REQUIREMENT = The required output consists solely of the lines from the top of the listing through the line containing "Frames of a", transcribed exactly.

◇ ◇ ◇ ◇ ◇ ◇ ◇
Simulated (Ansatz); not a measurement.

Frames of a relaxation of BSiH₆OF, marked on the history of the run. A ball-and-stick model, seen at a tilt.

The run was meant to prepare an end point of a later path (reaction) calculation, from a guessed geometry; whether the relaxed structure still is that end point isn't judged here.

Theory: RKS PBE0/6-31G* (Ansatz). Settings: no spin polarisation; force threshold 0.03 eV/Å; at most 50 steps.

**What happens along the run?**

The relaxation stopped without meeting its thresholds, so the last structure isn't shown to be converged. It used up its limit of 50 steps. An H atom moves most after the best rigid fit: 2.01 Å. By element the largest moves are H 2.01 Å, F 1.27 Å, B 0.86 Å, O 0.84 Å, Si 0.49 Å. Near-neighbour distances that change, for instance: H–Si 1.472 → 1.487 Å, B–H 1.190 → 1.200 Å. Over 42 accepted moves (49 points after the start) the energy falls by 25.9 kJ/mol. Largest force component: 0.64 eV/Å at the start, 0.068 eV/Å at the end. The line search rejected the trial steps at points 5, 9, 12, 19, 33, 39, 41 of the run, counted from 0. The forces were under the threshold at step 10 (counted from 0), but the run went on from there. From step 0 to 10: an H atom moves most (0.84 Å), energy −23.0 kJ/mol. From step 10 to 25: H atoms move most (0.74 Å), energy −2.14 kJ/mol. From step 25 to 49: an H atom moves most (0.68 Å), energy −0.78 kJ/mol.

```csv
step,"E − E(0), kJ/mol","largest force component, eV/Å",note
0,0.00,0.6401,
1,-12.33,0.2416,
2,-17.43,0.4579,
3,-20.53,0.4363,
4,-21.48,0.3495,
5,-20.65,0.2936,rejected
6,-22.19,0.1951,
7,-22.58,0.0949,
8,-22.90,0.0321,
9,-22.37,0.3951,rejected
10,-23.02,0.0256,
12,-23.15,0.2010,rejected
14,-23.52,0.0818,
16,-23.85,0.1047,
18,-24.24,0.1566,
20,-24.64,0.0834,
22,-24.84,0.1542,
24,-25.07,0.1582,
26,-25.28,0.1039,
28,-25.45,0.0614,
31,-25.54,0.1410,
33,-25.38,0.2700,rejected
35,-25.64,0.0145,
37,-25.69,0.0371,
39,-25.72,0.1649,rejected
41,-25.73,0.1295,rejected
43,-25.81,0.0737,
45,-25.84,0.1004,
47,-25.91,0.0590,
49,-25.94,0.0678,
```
◇ ◇ ◇ ◇ ◇ ◇ ◇

ANSWER SECTION =
Simulated (Ansatz); not a measurement.

Frames of a relaxation of BSiH₆OF, marked on the history of the run. A ball-and-stick model, seen at a tilt.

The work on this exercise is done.